_Work item_. Give again, exactly as written, each line of the material below starting at the line that contains "# A breaking" and ending at the line that contains "This step: DFT". Both ends count, and no other line does.

_Record extracts_.
- - - -
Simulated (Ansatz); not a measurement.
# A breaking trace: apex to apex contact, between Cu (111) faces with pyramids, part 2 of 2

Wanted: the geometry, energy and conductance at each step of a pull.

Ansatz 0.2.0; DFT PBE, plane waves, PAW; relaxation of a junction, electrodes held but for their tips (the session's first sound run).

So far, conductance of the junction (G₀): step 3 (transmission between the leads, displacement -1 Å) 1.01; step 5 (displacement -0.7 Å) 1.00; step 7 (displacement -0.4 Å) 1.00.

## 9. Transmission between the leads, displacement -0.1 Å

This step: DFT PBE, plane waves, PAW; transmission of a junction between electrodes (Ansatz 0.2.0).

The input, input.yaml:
- - - -

_Task result_.
# A breaking trace: apex to apex contact, between Cu (111) faces with pyramids, part 2 of 2

Wanted: the geometry, energy and conductance at each step of a pull.

Ansatz 0.2.0; DFT PBE, plane waves, PAW; relaxation of a junction, electrodes held but for their tips (the session's first sound run).

So far, conductance of the junction (G₀): step 3 (transmission between the leads, displacement -1 Å) 1.01; step 5 (displacement -0.7 Å) 1.00; step 7 (displacement -0.4 Å) 1.00.

## 9. Transmission between the leads, displacement -0.1 Å

This step: DFT PBE, plane waves, PAW; transmission of a junction between electrodes (Ansatz 0.2.0).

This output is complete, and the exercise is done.